• INFORMATION GIVEN:
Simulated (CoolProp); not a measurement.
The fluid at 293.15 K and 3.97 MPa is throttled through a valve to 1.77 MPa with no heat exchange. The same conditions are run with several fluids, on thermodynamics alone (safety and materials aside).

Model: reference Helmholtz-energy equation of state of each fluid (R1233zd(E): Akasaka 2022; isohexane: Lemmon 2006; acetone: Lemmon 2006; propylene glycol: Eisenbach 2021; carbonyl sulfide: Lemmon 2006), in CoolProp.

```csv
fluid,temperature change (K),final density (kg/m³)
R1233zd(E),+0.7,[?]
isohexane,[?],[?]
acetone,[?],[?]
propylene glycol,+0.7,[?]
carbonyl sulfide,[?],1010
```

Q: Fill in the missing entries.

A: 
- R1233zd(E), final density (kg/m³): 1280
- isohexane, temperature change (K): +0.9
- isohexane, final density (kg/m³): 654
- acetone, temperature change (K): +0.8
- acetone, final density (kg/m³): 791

• ACTIVITY:
Set down all of the entries exactly, please.

• YOUR RESPONSE:
Simulated (CoolProp); not a measurement.
The fluid at 293.15 K and 3.97 MPa is throttled through a valve to 1.77 MPa with no heat exchange. The same conditions are run with several fluids, on thermodynamics alone (safety and materials aside).

Model: reference Helmholtz-energy equation of state of each fluid (R1233zd(E): Akasaka 2022; isohexane: Lemmon 2006; acetone: Lemmon 2006; propylene glycol: Eisenbach 2021; carbonyl sulfide: Lemmon 2006), in CoolProp.

```csv
fluid,temperature change (K),final density (kg/m³)
R1233zd(E),+0.7,[?]
isohexane,[?],[?]
acetone,[?],[?]
propylene glycol,+0.7,[?]
carbonyl sulfide,[?],1010
```

Q: Fill in the missing entries.

A: 
- R1233zd(E), final density (kg/m³): 1280
- isohexane, temperature change (K): +0.9
- isohexane, final density (kg/m³): 654
- acetone, temperature change (K): +0.8
- acetone, final density (kg/m³): 791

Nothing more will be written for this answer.